#### Work item
Type out the full set of entries again, unchanged.

#### Extracted information
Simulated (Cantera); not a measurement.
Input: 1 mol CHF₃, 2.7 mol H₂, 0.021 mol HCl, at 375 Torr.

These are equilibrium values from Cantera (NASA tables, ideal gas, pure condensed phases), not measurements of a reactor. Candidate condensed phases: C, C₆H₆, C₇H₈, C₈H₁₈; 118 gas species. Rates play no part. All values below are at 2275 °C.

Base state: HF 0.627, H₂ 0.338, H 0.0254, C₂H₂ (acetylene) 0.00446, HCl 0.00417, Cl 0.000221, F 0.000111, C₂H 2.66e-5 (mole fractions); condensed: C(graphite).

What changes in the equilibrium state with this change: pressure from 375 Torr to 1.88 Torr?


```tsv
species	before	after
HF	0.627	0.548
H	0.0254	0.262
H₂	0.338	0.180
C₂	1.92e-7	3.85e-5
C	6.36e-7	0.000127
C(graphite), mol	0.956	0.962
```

#### Your response
Simulated (Cantera); not a measurement.
Input: 1 mol CHF₃, 2.7 mol H₂, 0.021 mol HCl, at 375 Torr.

These are equilibrium values from Cantera (NASA tables, ideal gas, pure condensed phases), not measurements of a reactor. Candidate condensed phases: C, C₆H₆, C₇H₈, C₈H₁₈; 118 gas species. Rates play no part. All values below are at 2275 °C.

Base state: HF 0.627, H₂ 0.338, H 0.0254, C₂H₂ (acetylene) 0.00446, HCl 0.00417, Cl 0.000221, F 0.000111, C₂H 2.66e-5 (mole fractions); condensed: C(graphite).

What changes in the equilibrium state with this change: pressure from 375 Torr to 1.88 Torr?


```tsv
species	before	after
HF	0.627	0.548
H	0.0254	0.262
H₂	0.338	0.180
C₂	1.92e-7	3.85e-5
C	6.36e-7	0.000127
C(graphite), mol	0.956	0.962
```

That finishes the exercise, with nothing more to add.